┌──

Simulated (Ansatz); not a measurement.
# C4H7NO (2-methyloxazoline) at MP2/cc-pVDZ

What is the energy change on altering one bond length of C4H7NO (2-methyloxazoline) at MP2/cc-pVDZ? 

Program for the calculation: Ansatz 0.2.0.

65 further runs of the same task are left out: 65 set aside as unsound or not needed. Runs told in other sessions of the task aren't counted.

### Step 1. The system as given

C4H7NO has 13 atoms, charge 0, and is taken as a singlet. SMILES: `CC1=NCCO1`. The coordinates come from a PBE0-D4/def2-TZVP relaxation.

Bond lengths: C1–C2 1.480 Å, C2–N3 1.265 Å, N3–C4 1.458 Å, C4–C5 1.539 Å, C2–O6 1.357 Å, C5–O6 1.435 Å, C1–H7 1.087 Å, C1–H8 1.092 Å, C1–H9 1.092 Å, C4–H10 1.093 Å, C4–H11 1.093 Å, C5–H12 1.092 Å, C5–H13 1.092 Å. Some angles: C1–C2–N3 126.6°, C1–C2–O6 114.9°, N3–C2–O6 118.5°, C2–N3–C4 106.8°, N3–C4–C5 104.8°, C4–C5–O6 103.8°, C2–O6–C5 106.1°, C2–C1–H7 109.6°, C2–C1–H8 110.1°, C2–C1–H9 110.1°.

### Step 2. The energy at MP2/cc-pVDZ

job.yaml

└──

• _ACTION ITEM_: Give the lines again, exactly as they stand, from the beginning of the data through the line with "C4H7NO has 13".

• _EXERCISE OUTPUT_:
Simulated (Ansatz); not a measurement.
# C4H7NO (2-methyloxazoline) at MP2/cc-pVDZ

What is the energy change on altering one bond length of C4H7NO (2-methyloxazoline) at MP2/cc-pVDZ? 

Program for the calculation: Ansatz 0.2.0.

65 further runs of the same task are left out: 65 set aside as unsound or not needed. Runs told in other sessions of the task aren't counted.

### Step 1. The system as given

C4H7NO has 13 atoms, charge 0, and is taken as a singlet. SMILES: `CC1=NCCO1`. The coordinates come from a PBE0-D4/def2-TZVP relaxation.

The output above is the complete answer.